[Raw data]:
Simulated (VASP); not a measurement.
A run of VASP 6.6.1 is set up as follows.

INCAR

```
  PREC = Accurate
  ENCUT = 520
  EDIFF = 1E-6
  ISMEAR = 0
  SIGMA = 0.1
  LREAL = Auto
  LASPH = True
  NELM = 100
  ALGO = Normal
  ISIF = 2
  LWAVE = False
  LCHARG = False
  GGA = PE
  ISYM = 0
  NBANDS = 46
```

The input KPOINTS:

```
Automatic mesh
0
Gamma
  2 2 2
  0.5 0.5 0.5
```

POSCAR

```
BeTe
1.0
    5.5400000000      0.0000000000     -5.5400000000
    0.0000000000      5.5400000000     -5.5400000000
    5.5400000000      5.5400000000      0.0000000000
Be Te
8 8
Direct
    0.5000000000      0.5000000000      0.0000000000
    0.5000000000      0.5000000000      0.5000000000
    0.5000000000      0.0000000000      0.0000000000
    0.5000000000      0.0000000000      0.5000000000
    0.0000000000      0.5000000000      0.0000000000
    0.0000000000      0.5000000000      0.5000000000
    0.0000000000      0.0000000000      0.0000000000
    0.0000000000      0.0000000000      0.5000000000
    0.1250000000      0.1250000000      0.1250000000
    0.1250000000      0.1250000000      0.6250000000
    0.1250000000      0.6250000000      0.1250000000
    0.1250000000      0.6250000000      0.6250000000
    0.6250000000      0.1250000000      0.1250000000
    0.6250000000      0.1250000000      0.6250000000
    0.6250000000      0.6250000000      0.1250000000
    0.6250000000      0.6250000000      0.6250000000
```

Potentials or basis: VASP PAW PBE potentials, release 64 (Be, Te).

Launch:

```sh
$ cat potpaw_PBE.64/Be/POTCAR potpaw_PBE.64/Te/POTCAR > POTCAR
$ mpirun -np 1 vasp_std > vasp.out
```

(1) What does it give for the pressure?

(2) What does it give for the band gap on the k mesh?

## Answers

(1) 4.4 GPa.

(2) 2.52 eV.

[Work item]:
In the listing above, locate the line containing "(1) What does it give for the pressure?" and the line containing "(1) 4.4 GPa.". Extract those two lines and every line between them, exactly as written, and only those.

[Written response]:
(1) What does it give for the pressure?

(2) What does it give for the band gap on the k mesh?

## Answers

(1) 4.4 GPa.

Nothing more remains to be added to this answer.